= Given entries =
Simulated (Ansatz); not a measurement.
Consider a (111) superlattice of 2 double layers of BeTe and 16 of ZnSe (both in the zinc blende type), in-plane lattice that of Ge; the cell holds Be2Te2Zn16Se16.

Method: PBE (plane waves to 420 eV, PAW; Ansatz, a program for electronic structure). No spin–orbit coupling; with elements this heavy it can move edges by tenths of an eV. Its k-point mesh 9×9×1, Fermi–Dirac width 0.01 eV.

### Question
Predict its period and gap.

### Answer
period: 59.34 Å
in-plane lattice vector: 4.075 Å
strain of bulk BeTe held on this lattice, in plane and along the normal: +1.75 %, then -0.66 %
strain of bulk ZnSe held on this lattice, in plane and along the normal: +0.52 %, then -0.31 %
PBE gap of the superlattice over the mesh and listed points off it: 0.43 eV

= Requirement =
Each line from the beginning of the listing up to the line where "strain of bulk ZnSe" appears needs to be given again exactly; please add nothing else.

= Response =
Simulated (Ansatz); not a measurement.
Consider a (111) superlattice of 2 double layers of BeTe and 16 of ZnSe (both in the zinc blende type), in-plane lattice that of Ge; the cell holds Be2Te2Zn16Se16.

Method: PBE (plane waves to 420 eV, PAW; Ansatz, a program for electronic structure). No spin–orbit coupling; with elements this heavy it can move edges by tenths of an eV. Its k-point mesh 9×9×1, Fermi–Dirac width 0.01 eV.

### Question
Predict its period and gap.

### Answer
period: 59.34 Å
in-plane lattice vector: 4.075 Å
strain of bulk BeTe held on this lattice, in plane and along the normal: +1.75 %, then -0.66 %
strain of bulk ZnSe held on this lattice, in plane and along the normal: +0.52 %, then -0.31 %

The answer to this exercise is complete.